- _Material supplied_:
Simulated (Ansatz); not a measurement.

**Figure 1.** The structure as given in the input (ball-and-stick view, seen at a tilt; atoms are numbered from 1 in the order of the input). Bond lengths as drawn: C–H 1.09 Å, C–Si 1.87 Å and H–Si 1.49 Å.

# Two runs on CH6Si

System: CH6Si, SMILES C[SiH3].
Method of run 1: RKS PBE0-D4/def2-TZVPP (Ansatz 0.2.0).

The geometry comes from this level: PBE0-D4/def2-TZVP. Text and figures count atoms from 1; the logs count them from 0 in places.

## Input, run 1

- _Work task_: Retype all of the records above without a single alteration.

- _Solution_:
Simulated (Ansatz); not a measurement.

**Figure 1.** The structure as given in the input (ball-and-stick view, seen at a tilt; atoms are numbered from 1 in the order of the input). Bond lengths as drawn: C–H 1.09 Å, C–Si 1.87 Å and H–Si 1.49 Å.

# Two runs on CH6Si

System: CH6Si, SMILES C[SiH3].
Method of run 1: RKS PBE0-D4/def2-TZVPP (Ansatz 0.2.0).

The geometry comes from this level: PBE0-D4/def2-TZVP. Text and figures count atoms from 1; the logs count them from 0 in places.

## Input, run 1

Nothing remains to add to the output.